* [Excerpted records]:
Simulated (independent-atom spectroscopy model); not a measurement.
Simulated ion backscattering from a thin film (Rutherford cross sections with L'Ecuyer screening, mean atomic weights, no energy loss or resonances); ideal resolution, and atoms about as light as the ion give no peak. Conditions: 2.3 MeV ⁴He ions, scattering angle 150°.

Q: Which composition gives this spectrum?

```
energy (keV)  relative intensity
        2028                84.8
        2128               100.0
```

* [Work item]: Retype the records, line for line.

* [Written reply]:
Simulated (independent-atom spectroscopy model); not a measurement.
Simulated ion backscattering from a thin film (Rutherford cross sections with L'Ecuyer screening, mean atomic weights, no energy loss or resonances); ideal resolution, and atoms about as light as the ion give no peak. Conditions: 2.3 MeV ⁴He ions, scattering angle 150°.

Q: Which composition gives this spectrum?

```
energy (keV)  relative intensity
        2028                84.8
        2128               100.0
```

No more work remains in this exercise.